=== RECORD EXTRACTS ===

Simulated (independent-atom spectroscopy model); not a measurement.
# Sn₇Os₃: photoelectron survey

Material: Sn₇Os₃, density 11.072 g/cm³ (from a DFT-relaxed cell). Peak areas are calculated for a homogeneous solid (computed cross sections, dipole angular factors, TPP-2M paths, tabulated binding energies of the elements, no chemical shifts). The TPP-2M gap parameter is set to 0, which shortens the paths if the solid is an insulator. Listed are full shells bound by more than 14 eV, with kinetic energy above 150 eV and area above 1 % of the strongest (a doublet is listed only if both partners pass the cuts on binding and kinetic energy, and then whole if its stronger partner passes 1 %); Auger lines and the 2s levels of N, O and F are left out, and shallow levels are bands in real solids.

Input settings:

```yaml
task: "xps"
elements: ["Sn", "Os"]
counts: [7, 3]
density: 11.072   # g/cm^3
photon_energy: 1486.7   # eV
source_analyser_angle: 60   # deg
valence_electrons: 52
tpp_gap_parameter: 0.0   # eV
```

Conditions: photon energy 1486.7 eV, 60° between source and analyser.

===

**WORK ITEM**
With nothing added or dropped, retype the listing above.

**EXERCISE RESPONSE**
Simulated (independent-atom spectroscopy model); not a measurement.
# Sn₇Os₃: photoelectron survey

Material: Sn₇Os₃, density 11.072 g/cm³ (from a DFT-relaxed cell). Peak areas are calculated for a homogeneous solid (computed cross sections, dipole angular factors, TPP-2M paths, tabulated binding energies of the elements, no chemical shifts). The TPP-2M gap parameter is set to 0, which shortens the paths if the solid is an insulator. Listed are full shells bound by more than 14 eV, with kinetic energy above 150 eV and area above 1 % of the strongest (a doublet is listed only if both partners pass the cuts on binding and kinetic energy, and then whole if its stronger partner passes 1 %); Auger lines and the 2s levels of N, O and F are left out, and shallow levels are bands in real solids.

Input settings:

```yaml
task: "xps"
elements: ["Sn", "Os"]
counts: [7, 3]
density: 11.072   # g/cm^3
photon_energy: 1486.7   # eV
source_analyser_angle: 60   # deg
valence_electrons: 52
tpp_gap_parameter: 0.0   # eV
```

Conditions: photon energy 1486.7 eV, 60° between source and analyser.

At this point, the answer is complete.